Record extracts:
Content starts
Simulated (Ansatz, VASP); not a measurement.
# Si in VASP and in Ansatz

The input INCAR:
Content ends

Work order: I'd like the material repeated word for word, please.

Exercise solution:
Simulated (Ansatz, VASP); not a measurement.
# Si in VASP and in Ansatz

The input INCAR:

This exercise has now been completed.